- WORK REQUEST:
Below are records to write out again, exactly as they read.

──────
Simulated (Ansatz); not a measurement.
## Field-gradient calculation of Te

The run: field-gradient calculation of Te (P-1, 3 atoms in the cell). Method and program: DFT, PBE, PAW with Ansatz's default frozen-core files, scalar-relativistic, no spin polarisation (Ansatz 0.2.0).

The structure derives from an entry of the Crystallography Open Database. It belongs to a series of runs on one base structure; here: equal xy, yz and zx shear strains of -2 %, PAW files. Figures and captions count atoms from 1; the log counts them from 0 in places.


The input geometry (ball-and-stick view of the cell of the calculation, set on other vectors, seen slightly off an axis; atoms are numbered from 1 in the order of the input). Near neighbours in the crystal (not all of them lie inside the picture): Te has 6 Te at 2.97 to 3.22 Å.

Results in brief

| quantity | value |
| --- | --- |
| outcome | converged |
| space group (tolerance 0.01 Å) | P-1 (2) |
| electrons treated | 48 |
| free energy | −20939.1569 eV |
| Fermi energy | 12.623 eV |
──────

- TASK ANSWER:
Simulated (Ansatz); not a measurement.
## Field-gradient calculation of Te

The run: field-gradient calculation of Te (P-1, 3 atoms in the cell). Method and program: DFT, PBE, PAW with Ansatz's default frozen-core files, scalar-relativistic, no spin polarisation (Ansatz 0.2.0).

The structure derives from an entry of the Crystallography Open Database. It belongs to a series of runs on one base structure; here: equal xy, yz and zx shear strains of -2 %, PAW files. Figures and captions count atoms from 1; the log counts them from 0 in places.


The input geometry (ball-and-stick view of the cell of the calculation, set on other vectors, seen slightly off an axis; atoms are numbered from 1 in the order of the input). Near neighbours in the crystal (not all of them lie inside the picture): Te has 6 Te at 2.97 to 3.22 Å.

Results in brief

| quantity | value |
| --- | --- |
| outcome | converged |
| space group (tolerance 0.01 Å) | P-1 (2) |
| electrons treated | 48 |
| free energy | −20939.1569 eV |
| Fermi energy | 12.623 eV |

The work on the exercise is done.